#### [Work item]
Given the material below, return only the lines starting at the line with "- Energy extrapolated" and ending at the line with "Electrons near each", exactly as they appear.

#### [Records shown]
------------------------
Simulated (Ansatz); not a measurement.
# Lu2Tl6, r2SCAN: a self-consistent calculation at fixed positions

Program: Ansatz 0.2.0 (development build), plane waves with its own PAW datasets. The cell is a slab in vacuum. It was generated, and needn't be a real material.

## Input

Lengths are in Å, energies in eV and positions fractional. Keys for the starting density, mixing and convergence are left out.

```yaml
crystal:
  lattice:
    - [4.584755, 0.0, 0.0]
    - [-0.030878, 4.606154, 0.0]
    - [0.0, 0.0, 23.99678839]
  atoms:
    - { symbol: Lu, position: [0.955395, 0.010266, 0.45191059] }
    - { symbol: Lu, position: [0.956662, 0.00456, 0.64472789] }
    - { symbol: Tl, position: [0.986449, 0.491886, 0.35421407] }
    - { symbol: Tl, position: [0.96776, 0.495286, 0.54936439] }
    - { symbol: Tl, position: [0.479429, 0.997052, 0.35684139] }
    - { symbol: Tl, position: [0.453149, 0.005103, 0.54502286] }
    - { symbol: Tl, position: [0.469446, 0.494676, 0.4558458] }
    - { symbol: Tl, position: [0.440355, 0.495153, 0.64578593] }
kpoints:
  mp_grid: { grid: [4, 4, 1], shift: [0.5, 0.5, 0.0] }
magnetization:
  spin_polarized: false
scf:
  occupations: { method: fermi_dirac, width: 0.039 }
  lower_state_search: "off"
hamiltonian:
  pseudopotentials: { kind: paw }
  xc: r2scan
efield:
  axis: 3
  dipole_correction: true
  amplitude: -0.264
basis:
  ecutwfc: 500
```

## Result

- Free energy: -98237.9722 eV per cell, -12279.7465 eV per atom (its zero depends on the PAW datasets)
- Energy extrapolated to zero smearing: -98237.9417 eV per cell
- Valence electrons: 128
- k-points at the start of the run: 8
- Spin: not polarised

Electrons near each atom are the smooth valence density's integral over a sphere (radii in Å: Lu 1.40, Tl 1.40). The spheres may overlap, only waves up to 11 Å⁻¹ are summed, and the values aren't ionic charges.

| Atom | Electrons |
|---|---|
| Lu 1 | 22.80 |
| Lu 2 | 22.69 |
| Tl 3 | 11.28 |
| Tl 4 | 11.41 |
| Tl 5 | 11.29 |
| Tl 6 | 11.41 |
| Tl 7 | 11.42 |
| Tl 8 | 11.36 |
------------------------

#### [Answer box]
- Energy extrapolated to zero smearing: -98237.9417 eV per cell
- Valence electrons: 128
- k-points at the start of the run: 8
- Spin: not polarised

Electrons near each atom are the smooth valence density's integral over a sphere (radii in Å: Lu 1.40, Tl 1.40). The spheres may overlap, only waves up to 11 Å⁻¹ are summed, and the values aren't ionic charges.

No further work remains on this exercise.